■ ASSIGNMENT ■
In the records below, find the line with "System: BN (P1, 4 atoms in the cell)." and the line with "Figure 1. The". Print both exactly, along with every line between them, and no other line.

■ MATERIAL PROVIDED ■
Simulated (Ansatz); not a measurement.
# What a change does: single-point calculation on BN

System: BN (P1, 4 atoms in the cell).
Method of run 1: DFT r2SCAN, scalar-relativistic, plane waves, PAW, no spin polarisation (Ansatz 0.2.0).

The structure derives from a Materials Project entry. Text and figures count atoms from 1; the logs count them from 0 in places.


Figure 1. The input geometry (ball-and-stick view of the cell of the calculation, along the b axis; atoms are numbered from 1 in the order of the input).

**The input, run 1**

■ TASK SOLUTION ■
System: BN (P1, 4 atoms in the cell).
Method of run 1: DFT r2SCAN, scalar-relativistic, plane waves, PAW, no spin polarisation (Ansatz 0.2.0).

The structure derives from a Materials Project entry. Text and figures count atoms from 1; the logs count them from 0 in places.


Figure 1. The input geometry (ball-and-stick view of the cell of the calculation, along the b axis; atoms are numbered from 1 in the order of the input).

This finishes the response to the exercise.